WORK TASK:
Transcribe each of the entries exactly.

━━━━

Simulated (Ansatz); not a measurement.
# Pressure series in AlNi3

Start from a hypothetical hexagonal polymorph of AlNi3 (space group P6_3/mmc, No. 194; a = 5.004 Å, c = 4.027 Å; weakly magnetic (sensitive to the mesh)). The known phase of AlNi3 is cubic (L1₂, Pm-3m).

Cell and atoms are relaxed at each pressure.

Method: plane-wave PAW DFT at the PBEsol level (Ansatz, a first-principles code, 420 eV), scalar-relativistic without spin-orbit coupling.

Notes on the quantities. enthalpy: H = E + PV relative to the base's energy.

━━━━

PROBLEM SOLUTION:
Simulated (Ansatz); not a measurement.
# Pressure series in AlNi3

Start from a hypothetical hexagonal polymorph of AlNi3 (space group P6_3/mmc, No. 194; a = 5.004 Å, c = 4.027 Å; weakly magnetic (sensitive to the mesh)). The known phase of AlNi3 is cubic (L1₂, Pm-3m).

Cell and atoms are relaxed at each pressure.

Method: plane-wave PAW DFT at the PBEsol level (Ansatz, a first-principles code, 420 eV), scalar-relativistic without spin-orbit coupling.

Notes on the quantities. enthalpy: H = E + PV relative to the base's energy.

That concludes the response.